***** DATA SUPPLIED

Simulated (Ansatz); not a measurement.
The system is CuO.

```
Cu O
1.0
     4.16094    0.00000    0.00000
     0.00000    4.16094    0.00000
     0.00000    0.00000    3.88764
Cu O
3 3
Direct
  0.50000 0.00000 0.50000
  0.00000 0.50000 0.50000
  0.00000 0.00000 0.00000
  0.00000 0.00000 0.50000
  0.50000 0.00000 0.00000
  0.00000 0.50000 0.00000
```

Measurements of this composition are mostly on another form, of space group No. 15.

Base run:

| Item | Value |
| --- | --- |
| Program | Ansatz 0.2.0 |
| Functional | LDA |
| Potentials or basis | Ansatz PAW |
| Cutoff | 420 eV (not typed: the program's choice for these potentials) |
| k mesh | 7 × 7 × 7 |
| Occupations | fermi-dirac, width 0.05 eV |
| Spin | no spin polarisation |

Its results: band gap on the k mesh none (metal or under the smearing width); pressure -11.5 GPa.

**********

**WORK INSTRUCTION:** Return the full listing. Leave every word as it stands.

**SOLUTION:**
Simulated (Ansatz); not a measurement.
The system is CuO.

```
Cu O
1.0
     4.16094    0.00000    0.00000
     0.00000    4.16094    0.00000
     0.00000    0.00000    3.88764
Cu O
3 3
Direct
  0.50000 0.00000 0.50000
  0.00000 0.50000 0.50000
  0.00000 0.00000 0.00000
  0.00000 0.00000 0.50000
  0.50000 0.00000 0.00000
  0.00000 0.50000 0.00000
```

Measurements of this composition are mostly on another form, of space group No. 15.

Base run:

| Item | Value |
| --- | --- |
| Program | Ansatz 0.2.0 |
| Functional | LDA |
| Potentials or basis | Ansatz PAW |
| Cutoff | 420 eV (not typed: the program's choice for these potentials) |
| k mesh | 7 × 7 × 7 |
| Occupations | fermi-dirac, width 0.05 eV |
| Spin | no spin polarisation |

Its results: band gap on the k mesh none (metal or under the smearing width); pressure -11.5 GPa.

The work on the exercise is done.